:: Given entries ::
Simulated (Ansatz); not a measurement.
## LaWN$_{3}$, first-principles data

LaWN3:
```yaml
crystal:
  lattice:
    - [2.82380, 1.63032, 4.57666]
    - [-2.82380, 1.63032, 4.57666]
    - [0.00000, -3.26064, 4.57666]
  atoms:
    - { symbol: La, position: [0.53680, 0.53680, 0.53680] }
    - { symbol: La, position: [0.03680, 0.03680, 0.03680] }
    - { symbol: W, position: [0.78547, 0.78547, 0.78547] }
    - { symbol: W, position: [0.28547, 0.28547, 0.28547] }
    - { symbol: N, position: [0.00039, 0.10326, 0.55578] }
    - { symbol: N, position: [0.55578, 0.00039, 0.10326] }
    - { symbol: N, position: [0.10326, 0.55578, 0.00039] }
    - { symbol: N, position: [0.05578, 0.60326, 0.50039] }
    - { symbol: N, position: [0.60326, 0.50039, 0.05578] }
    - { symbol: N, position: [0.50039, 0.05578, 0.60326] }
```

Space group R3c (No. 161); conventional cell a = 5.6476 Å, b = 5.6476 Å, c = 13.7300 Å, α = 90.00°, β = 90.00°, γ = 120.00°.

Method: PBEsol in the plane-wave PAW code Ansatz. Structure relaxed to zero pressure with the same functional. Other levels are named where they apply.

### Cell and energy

:: Activity ::
Give the whole listing again, character for character.

:: Response ::
Simulated (Ansatz); not a measurement.
## LaWN$_{3}$, first-principles data

LaWN3:
```yaml
crystal:
  lattice:
    - [2.82380, 1.63032, 4.57666]
    - [-2.82380, 1.63032, 4.57666]
    - [0.00000, -3.26064, 4.57666]
  atoms:
    - { symbol: La, position: [0.53680, 0.53680, 0.53680] }
    - { symbol: La, position: [0.03680, 0.03680, 0.03680] }
    - { symbol: W, position: [0.78547, 0.78547, 0.78547] }
    - { symbol: W, position: [0.28547, 0.28547, 0.28547] }
    - { symbol: N, position: [0.00039, 0.10326, 0.55578] }
    - { symbol: N, position: [0.55578, 0.00039, 0.10326] }
    - { symbol: N, position: [0.10326, 0.55578, 0.00039] }
    - { symbol: N, position: [0.05578, 0.60326, 0.50039] }
    - { symbol: N, position: [0.60326, 0.50039, 0.05578] }
    - { symbol: N, position: [0.50039, 0.05578, 0.60326] }
```

Space group R3c (No. 161); conventional cell a = 5.6476 Å, b = 5.6476 Å, c = 13.7300 Å, α = 90.00°, β = 90.00°, γ = 120.00°.

Method: PBEsol in the plane-wave PAW code Ansatz. Structure relaxed to zero pressure with the same functional. Other levels are named where they apply.

### Cell and energy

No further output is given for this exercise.